- Work task: Please restate verbatim the lines that open the listing below, ending with the line in which "25.154 | ? |" occurs.

-=-=-=-=-
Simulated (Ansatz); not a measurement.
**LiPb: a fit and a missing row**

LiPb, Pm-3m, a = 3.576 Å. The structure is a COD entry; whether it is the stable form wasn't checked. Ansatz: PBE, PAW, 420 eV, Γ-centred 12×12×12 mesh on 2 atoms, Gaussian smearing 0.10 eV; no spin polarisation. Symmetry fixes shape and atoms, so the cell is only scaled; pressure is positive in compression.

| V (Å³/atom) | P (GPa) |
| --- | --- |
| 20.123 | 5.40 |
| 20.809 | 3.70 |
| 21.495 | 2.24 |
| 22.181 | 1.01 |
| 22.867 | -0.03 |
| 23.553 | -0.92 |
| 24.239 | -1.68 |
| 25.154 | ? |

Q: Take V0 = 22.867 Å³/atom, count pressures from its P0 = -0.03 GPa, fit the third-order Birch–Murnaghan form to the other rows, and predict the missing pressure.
-=-=-=-=-

- Result:
Simulated (Ansatz); not a measurement.
**LiPb: a fit and a missing row**

LiPb, Pm-3m, a = 3.576 Å. The structure is a COD entry; whether it is the stable form wasn't checked. Ansatz: PBE, PAW, 420 eV, Γ-centred 12×12×12 mesh on 2 atoms, Gaussian smearing 0.10 eV; no spin polarisation. Symmetry fixes shape and atoms, so the cell is only scaled; pressure is positive in compression.

| V (Å³/atom) | P (GPa) |
| --- | --- |
| 20.123 | 5.40 |
| 20.809 | 3.70 |
| 21.495 | 2.24 |
| 22.181 | 1.01 |
| 22.867 | -0.03 |
| 23.553 | -0.92 |
| 24.239 | -1.68 |
| 25.154 | ? |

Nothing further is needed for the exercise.